▶ Action item
Copy the whole listing verbatim.

▶ The data
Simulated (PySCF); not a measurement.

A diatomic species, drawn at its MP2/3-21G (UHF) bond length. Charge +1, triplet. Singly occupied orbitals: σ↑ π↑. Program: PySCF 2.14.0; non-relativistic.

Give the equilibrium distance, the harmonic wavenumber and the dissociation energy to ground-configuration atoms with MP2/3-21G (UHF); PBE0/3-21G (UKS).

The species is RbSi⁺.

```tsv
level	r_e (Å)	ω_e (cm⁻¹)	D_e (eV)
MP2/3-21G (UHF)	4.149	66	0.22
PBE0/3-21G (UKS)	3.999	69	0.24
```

▶ Reply
Simulated (PySCF); not a measurement.

A diatomic species, drawn at its MP2/3-21G (UHF) bond length. Charge +1, triplet. Singly occupied orbitals: σ↑ π↑. Program: PySCF 2.14.0; non-relativistic.

Give the equilibrium distance, the harmonic wavenumber and the dissociation energy to ground-configuration atoms with MP2/3-21G (UHF); PBE0/3-21G (UKS).

The species is RbSi⁺.

```tsv
level	r_e (Å)	ω_e (cm⁻¹)	D_e (eV)
MP2/3-21G (UHF)	4.149	66	0.22
PBE0/3-21G (UKS)	3.999	69	0.24
```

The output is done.